WORK ITEM
The answer must be the full listing, retyped exactly.

SOURCE MATERIAL
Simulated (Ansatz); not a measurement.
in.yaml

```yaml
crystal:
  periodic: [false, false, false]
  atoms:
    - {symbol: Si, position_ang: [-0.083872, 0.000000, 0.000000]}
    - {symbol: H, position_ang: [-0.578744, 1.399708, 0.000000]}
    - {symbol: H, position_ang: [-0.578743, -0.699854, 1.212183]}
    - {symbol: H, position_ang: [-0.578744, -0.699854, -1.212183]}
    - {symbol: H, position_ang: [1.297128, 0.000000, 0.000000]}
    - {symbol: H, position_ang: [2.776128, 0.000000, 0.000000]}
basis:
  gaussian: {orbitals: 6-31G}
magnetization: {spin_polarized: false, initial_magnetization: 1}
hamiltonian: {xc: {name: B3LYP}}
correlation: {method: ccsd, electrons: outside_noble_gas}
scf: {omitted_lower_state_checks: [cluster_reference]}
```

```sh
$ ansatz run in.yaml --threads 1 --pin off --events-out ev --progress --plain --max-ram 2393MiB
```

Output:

YOUR RESPONSE
Simulated (Ansatz); not a measurement.
in.yaml

```yaml
crystal:
  periodic: [false, false, false]
  atoms:
    - {symbol: Si, position_ang: [-0.083872, 0.000000, 0.000000]}
    - {symbol: H, position_ang: [-0.578744, 1.399708, 0.000000]}
    - {symbol: H, position_ang: [-0.578743, -0.699854, 1.212183]}
    - {symbol: H, position_ang: [-0.578744, -0.699854, -1.212183]}
    - {symbol: H, position_ang: [1.297128, 0.000000, 0.000000]}
    - {symbol: H, position_ang: [2.776128, 0.000000, 0.000000]}
basis:
  gaussian: {orbitals: 6-31G}
magnetization: {spin_polarized: false, initial_magnetization: 1}
hamiltonian: {xc: {name: B3LYP}}
correlation: {method: ccsd, electrons: outside_noble_gas}
scf: {omitted_lower_state_checks: [cluster_reference]}
```

```sh
$ ansatz run in.yaml --threads 1 --pin off --events-out ev --progress --plain --max-ram 2393MiB
```

Output:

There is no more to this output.